ASSIGNMENT: Return the data given below exactly as it appears.

Start of PROVIDED INFORMATION

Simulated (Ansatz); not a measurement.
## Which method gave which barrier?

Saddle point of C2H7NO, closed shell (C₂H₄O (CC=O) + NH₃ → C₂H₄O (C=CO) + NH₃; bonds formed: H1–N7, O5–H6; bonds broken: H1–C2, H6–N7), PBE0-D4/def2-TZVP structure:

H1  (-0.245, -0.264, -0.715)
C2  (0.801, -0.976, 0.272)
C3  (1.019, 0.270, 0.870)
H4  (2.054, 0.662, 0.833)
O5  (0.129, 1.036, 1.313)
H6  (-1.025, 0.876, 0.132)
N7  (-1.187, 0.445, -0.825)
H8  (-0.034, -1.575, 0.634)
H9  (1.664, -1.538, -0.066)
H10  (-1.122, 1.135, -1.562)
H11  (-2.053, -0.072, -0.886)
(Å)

End of PROVIDED INFORMATION

TASK RESPONSE:
Simulated (Ansatz); not a measurement.
## Which method gave which barrier?

Saddle point of C2H7NO, closed shell (C₂H₄O (CC=O) + NH₃ → C₂H₄O (C=CO) + NH₃; bonds formed: H1–N7, O5–H6; bonds broken: H1–C2, H6–N7), PBE0-D4/def2-TZVP structure:

H1  (-0.245, -0.264, -0.715)
C2  (0.801, -0.976, 0.272)
C3  (1.019, 0.270, 0.870)
H4  (2.054, 0.662, 0.833)
O5  (0.129, 1.036, 1.313)
H6  (-1.025, 0.876, 0.132)
N7  (-1.187, 0.445, -0.825)
H8  (-0.034, -1.575, 0.634)
H9  (1.664, -1.538, -0.066)
H10  (-1.122, 1.135, -1.562)
H11  (-2.053, -0.072, -0.886)
(Å)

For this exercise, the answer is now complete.